Exercise: Retype the material so that each line matches the original exactly.

Data shown:
....

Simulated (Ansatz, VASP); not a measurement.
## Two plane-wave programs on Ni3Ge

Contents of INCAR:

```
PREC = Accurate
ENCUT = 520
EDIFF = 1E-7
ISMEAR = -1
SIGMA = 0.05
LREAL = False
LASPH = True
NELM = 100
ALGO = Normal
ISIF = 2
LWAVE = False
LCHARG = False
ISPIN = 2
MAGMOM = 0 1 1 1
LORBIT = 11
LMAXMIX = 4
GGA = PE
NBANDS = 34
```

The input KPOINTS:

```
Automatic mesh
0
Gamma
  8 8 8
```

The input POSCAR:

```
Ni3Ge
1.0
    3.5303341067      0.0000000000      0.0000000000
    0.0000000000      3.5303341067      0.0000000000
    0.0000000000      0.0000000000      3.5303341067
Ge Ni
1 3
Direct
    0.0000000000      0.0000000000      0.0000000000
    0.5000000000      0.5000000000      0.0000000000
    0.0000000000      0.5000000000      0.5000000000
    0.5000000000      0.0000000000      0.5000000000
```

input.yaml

....

Task output:
Simulated (Ansatz, VASP); not a measurement.
## Two plane-wave programs on Ni3Ge

Contents of INCAR:

```
PREC = Accurate
ENCUT = 520
EDIFF = 1E-7
ISMEAR = -1
SIGMA = 0.05
LREAL = False
LASPH = True
NELM = 100
ALGO = Normal
ISIF = 2
LWAVE = False
LCHARG = False
ISPIN = 2
MAGMOM = 0 1 1 1
LORBIT = 11
LMAXMIX = 4
GGA = PE
NBANDS = 34
```

The input KPOINTS:

```
Automatic mesh
0
Gamma
  8 8 8
```

The input POSCAR:

```
Ni3Ge
1.0
    3.5303341067      0.0000000000      0.0000000000
    0.0000000000      3.5303341067      0.0000000000
    0.0000000000      0.0000000000      3.5303341067
Ge Ni
1 3
Direct
    0.0000000000      0.0000000000      0.0000000000
    0.5000000000      0.5000000000      0.0000000000
    0.0000000000      0.5000000000      0.5000000000
    0.5000000000      0.0000000000      0.5000000000
```

input.yaml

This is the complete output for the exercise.